- Entries shown
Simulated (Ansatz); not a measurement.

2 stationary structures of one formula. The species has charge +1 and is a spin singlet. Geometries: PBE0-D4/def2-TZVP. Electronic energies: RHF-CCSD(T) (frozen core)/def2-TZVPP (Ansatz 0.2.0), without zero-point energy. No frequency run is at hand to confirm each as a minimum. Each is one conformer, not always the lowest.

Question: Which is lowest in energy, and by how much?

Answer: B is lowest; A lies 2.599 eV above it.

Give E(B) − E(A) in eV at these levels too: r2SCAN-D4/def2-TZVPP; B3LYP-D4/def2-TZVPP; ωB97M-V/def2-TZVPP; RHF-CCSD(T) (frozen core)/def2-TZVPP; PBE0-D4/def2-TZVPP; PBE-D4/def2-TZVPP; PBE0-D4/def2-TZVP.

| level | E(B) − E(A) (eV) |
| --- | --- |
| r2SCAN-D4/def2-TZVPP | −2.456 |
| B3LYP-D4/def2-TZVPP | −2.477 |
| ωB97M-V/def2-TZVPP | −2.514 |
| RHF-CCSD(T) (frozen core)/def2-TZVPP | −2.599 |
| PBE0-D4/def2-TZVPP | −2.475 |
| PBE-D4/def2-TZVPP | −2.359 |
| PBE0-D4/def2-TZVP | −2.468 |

- Requirement
Extract the lines of the preceding material that run from the line with "E(B) − E(A) (eV) |" through the line with "PBE-D4/def2-TZVPP | −2.359 |", inclusive, reproducing them exactly and adding nothing.

- Answer area
| level | E(B) − E(A) (eV) |
| --- | --- |
| r2SCAN-D4/def2-TZVPP | −2.456 |
| B3LYP-D4/def2-TZVPP | −2.477 |
| ωB97M-V/def2-TZVPP | −2.514 |
| RHF-CCSD(T) (frozen core)/def2-TZVPP | −2.599 |
| PBE0-D4/def2-TZVPP | −2.475 |
| PBE-D4/def2-TZVPP | −2.359 |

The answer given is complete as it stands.